◆ **Exercise data**:
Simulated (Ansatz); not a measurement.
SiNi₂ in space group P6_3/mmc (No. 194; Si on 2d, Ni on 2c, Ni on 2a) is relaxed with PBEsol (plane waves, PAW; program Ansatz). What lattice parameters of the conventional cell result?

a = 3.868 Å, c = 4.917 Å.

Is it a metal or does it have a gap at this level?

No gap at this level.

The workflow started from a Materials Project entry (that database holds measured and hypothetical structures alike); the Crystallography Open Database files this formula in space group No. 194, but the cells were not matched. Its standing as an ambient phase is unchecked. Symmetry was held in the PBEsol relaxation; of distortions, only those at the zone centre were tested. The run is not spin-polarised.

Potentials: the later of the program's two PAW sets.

◆ **Assigned task**:
Please repeat all the records above exactly as they appear.

◆ **Exercise response**:
Simulated (Ansatz); not a measurement.
SiNi₂ in space group P6_3/mmc (No. 194; Si on 2d, Ni on 2c, Ni on 2a) is relaxed with PBEsol (plane waves, PAW; program Ansatz). What lattice parameters of the conventional cell result?

a = 3.868 Å, c = 4.917 Å.

Is it a metal or does it have a gap at this level?

No gap at this level.

The workflow started from a Materials Project entry (that database holds measured and hypothetical structures alike); the Crystallography Open Database files this formula in space group No. 194, but the cells were not matched. Its standing as an ambient phase is unchecked. Symmetry was held in the PBEsol relaxation; of distortions, only those at the zone centre were tested. The run is not spin-polarised.

Potentials: the later of the program's two PAW sets.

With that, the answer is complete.